*** Opening of Data provided ***

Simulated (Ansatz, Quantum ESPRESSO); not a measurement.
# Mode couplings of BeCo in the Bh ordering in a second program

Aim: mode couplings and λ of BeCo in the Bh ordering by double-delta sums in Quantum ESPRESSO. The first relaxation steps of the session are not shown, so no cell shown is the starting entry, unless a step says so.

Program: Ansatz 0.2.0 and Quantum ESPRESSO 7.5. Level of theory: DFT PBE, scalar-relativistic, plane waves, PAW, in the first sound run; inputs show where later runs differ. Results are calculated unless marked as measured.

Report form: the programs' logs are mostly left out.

*** Close of Data provided ***

Assignment: Above are the records; restate each one exactly.

Your solution:
Simulated (Ansatz, Quantum ESPRESSO); not a measurement.
# Mode couplings of BeCo in the Bh ordering in a second program

Aim: mode couplings and λ of BeCo in the Bh ordering by double-delta sums in Quantum ESPRESSO. The first relaxation steps of the session are not shown, so no cell shown is the starting entry, unless a step says so.

Program: Ansatz 0.2.0 and Quantum ESPRESSO 7.5. Level of theory: DFT PBE, scalar-relativistic, plane waves, PAW, in the first sound run; inputs show where later runs differ. Results are calculated unless marked as measured.

Report form: the programs' logs are mostly left out.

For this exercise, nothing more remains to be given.